**WORK INSTRUCTION:** Go through the entries and write each one out again unchanged.

── DATA EXTRACTS

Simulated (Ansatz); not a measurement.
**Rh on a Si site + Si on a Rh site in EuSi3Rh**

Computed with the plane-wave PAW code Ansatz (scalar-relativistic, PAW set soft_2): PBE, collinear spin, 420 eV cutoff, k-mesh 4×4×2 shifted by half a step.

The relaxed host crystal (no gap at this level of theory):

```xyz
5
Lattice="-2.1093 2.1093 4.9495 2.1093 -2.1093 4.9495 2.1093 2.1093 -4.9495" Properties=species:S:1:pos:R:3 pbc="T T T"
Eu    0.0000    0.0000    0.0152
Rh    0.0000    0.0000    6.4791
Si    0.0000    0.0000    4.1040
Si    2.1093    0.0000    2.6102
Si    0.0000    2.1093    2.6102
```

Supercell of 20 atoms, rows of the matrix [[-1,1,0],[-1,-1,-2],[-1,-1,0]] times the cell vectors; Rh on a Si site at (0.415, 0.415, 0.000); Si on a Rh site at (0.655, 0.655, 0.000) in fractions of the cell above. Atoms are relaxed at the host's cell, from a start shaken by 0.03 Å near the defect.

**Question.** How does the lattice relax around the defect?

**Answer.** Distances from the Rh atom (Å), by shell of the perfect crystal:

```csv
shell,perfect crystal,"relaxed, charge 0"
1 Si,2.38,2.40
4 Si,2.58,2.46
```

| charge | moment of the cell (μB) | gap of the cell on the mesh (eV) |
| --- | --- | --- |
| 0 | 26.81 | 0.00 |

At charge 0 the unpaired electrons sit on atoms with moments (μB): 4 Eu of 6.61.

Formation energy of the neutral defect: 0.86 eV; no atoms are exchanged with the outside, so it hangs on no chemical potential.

────

**TASK RESULT:**
Simulated (Ansatz); not a measurement.
**Rh on a Si site + Si on a Rh site in EuSi3Rh**

Computed with the plane-wave PAW code Ansatz (scalar-relativistic, PAW set soft_2): PBE, collinear spin, 420 eV cutoff, k-mesh 4×4×2 shifted by half a step.

The relaxed host crystal (no gap at this level of theory):

```xyz
5
Lattice="-2.1093 2.1093 4.9495 2.1093 -2.1093 4.9495 2.1093 2.1093 -4.9495" Properties=species:S:1:pos:R:3 pbc="T T T"
Eu    0.0000    0.0000    0.0152
Rh    0.0000    0.0000    6.4791
Si    0.0000    0.0000    4.1040
Si    2.1093    0.0000    2.6102
Si    0.0000    2.1093    2.6102
```

Supercell of 20 atoms, rows of the matrix [[-1,1,0],[-1,-1,-2],[-1,-1,0]] times the cell vectors; Rh on a Si site at (0.415, 0.415, 0.000); Si on a Rh site at (0.655, 0.655, 0.000) in fractions of the cell above. Atoms are relaxed at the host's cell, from a start shaken by 0.03 Å near the defect.

**Question.** How does the lattice relax around the defect?

**Answer.** Distances from the Rh atom (Å), by shell of the perfect crystal:

```csv
shell,perfect crystal,"relaxed, charge 0"
1 Si,2.38,2.40
4 Si,2.58,2.46
```

| charge | moment of the cell (μB) | gap of the cell on the mesh (eV) |
| --- | --- | --- |
| 0 | 26.81 | 0.00 |

At charge 0 the unpaired electrons sit on atoms with moments (μB): 4 Eu of 6.61.

Formation energy of the neutral defect: 0.86 eV; no atoms are exchanged with the outside, so it hangs on no chemical potential.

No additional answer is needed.